■ Activity: Write out, please, the lines from the beginning of the material to the line with "(1) The same", including both ends and nothing else.

■ Data shown:
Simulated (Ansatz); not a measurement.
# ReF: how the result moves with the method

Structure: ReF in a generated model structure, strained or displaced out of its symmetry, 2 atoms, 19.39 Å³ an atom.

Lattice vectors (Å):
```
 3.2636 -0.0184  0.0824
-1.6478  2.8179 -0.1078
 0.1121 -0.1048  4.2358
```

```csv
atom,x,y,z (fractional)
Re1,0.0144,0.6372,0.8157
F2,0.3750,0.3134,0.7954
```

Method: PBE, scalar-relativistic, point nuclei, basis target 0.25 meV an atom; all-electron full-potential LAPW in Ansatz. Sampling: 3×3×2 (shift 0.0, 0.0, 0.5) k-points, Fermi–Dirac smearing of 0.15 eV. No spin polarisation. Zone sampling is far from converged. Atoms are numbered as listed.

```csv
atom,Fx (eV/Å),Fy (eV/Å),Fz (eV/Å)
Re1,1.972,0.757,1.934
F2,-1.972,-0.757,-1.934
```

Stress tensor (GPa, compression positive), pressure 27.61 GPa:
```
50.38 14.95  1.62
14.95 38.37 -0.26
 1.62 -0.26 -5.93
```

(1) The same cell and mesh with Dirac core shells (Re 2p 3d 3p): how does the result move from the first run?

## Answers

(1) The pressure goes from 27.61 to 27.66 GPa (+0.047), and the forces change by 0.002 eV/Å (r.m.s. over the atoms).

■ Worked solution:
Simulated (Ansatz); not a measurement.
# ReF: how the result moves with the method

Structure: ReF in a generated model structure, strained or displaced out of its symmetry, 2 atoms, 19.39 Å³ an atom.

Lattice vectors (Å):
```
 3.2636 -0.0184  0.0824
-1.6478  2.8179 -0.1078
 0.1121 -0.1048  4.2358
```

```csv
atom,x,y,z (fractional)
Re1,0.0144,0.6372,0.8157
F2,0.3750,0.3134,0.7954
```

Method: PBE, scalar-relativistic, point nuclei, basis target 0.25 meV an atom; all-electron full-potential LAPW in Ansatz. Sampling: 3×3×2 (shift 0.0, 0.0, 0.5) k-points, Fermi–Dirac smearing of 0.15 eV. No spin polarisation. Zone sampling is far from converged. Atoms are numbered as listed.

```csv
atom,Fx (eV/Å),Fy (eV/Å),Fz (eV/Å)
Re1,1.972,0.757,1.934
F2,-1.972,-0.757,-1.934
```

Stress tensor (GPa, compression positive), pressure 27.61 GPa:
```
50.38 14.95  1.62
14.95 38.37 -0.26
 1.62 -0.26 -5.93
```

(1) The same cell and mesh with Dirac core shells (Re 2p 3d 3p): how does the result move from the first run?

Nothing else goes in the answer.